******************************

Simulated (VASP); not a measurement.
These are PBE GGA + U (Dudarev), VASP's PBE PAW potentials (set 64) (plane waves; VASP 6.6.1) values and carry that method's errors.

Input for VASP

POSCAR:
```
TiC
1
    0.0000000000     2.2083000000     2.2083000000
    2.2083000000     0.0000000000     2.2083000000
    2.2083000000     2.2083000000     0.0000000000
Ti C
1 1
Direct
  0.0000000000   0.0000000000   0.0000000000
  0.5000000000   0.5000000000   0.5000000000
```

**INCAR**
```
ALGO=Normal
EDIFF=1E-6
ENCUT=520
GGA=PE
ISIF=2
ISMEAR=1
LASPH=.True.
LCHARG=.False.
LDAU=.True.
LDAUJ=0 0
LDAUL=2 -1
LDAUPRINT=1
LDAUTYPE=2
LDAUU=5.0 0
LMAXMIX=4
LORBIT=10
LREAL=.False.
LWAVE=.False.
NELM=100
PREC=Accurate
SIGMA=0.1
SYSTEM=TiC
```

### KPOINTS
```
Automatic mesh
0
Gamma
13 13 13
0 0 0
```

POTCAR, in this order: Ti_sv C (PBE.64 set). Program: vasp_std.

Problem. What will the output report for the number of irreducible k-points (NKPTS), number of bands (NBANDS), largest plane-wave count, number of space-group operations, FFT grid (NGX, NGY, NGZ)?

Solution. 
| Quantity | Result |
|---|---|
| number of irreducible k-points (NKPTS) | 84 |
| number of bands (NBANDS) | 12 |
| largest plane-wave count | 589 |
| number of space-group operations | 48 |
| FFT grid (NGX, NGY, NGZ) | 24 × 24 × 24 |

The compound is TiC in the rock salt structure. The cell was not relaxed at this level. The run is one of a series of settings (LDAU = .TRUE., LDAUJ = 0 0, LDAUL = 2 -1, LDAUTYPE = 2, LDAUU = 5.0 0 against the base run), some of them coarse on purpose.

******************************

▸ **Activity**: Retype the first line of the entries and every line after it, please, through the line that contains "Quantity | Result |". Add nothing.

▸ **Response**:
Simulated (VASP); not a measurement.
These are PBE GGA + U (Dudarev), VASP's PBE PAW potentials (set 64) (plane waves; VASP 6.6.1) values and carry that method's errors.

Input for VASP

POSCAR:
```
TiC
1
    0.0000000000     2.2083000000     2.2083000000
    2.2083000000     0.0000000000     2.2083000000
    2.2083000000     2.2083000000     0.0000000000
Ti C
1 1
Direct
  0.0000000000   0.0000000000   0.0000000000
  0.5000000000   0.5000000000   0.5000000000
```

**INCAR**
```
ALGO=Normal
EDIFF=1E-6
ENCUT=520
GGA=PE
ISIF=2
ISMEAR=1
LASPH=.True.
LCHARG=.False.
LDAU=.True.
LDAUJ=0 0
LDAUL=2 -1
LDAUPRINT=1
LDAUTYPE=2
LDAUU=5.0 0
LMAXMIX=4
LORBIT=10
LREAL=.False.
LWAVE=.False.
NELM=100
PREC=Accurate
SIGMA=0.1
SYSTEM=TiC
```

### KPOINTS
```
Automatic mesh
0
Gamma
13 13 13
0 0 0
```

POTCAR, in this order: Ti_sv C (PBE.64 set). Program: vasp_std.

Problem. What will the output report for the number of irreducible k-points (NKPTS), number of bands (NBANDS), largest plane-wave count, number of space-group operations, FFT grid (NGX, NGY, NGZ)?

Solution. 
| Quantity | Result |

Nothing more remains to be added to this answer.